* [WORK TASK]:
Please print only the top portion of the entries below, ending with the line that contains "The species is", exactly as written.

• • •

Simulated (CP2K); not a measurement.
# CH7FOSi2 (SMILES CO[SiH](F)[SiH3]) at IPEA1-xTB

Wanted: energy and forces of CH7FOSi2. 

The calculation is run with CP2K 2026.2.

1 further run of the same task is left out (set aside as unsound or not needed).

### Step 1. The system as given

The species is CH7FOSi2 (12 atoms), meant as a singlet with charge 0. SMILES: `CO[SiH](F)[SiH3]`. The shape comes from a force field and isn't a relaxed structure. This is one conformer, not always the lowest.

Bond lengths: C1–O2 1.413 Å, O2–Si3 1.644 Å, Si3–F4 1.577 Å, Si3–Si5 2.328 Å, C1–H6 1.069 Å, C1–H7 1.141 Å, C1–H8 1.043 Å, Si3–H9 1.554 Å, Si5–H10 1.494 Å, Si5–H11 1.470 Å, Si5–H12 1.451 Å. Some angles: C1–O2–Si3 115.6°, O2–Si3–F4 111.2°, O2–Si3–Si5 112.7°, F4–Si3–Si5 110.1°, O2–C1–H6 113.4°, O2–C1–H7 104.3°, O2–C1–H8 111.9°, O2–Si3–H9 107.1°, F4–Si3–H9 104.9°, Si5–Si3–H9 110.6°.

• • •

* [RESULT]:
Simulated (CP2K); not a measurement.
# CH7FOSi2 (SMILES CO[SiH](F)[SiH3]) at IPEA1-xTB

Wanted: energy and forces of CH7FOSi2. 

The calculation is run with CP2K 2026.2.

1 further run of the same task is left out (set aside as unsound or not needed).

### Step 1. The system as given

The species is CH7FOSi2 (12 atoms), meant as a singlet with charge 0. SMILES: `CO[SiH](F)[SiH3]`. The shape comes from a force field and isn't a relaxed structure. This is one conformer, not always the lowest.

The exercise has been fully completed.